REQUIREMENT → Transcribe all the material exactly. Leave every line as it is.

DATA FOR ANALYSIS →
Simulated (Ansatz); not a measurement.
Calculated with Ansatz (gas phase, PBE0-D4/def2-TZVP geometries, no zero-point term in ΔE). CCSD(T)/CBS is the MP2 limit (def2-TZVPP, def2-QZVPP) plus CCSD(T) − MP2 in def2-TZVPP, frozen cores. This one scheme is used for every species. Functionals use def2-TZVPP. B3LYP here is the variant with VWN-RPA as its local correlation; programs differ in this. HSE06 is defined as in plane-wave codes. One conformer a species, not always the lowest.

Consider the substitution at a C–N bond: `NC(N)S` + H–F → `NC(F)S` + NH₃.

YOUR SOLUTION →
Simulated (Ansatz); not a measurement.
Calculated with Ansatz (gas phase, PBE0-D4/def2-TZVP geometries, no zero-point term in ΔE). CCSD(T)/CBS is the MP2 limit (def2-TZVPP, def2-QZVPP) plus CCSD(T) − MP2 in def2-TZVPP, frozen cores. This one scheme is used for every species. Functionals use def2-TZVPP. B3LYP here is the variant with VWN-RPA as its local correlation; programs differ in this. HSE06 is defined as in plane-wave codes. One conformer a species, not always the lowest.

Consider the substitution at a C–N bond: `NC(N)S` + H–F → `NC(F)S` + NH₃.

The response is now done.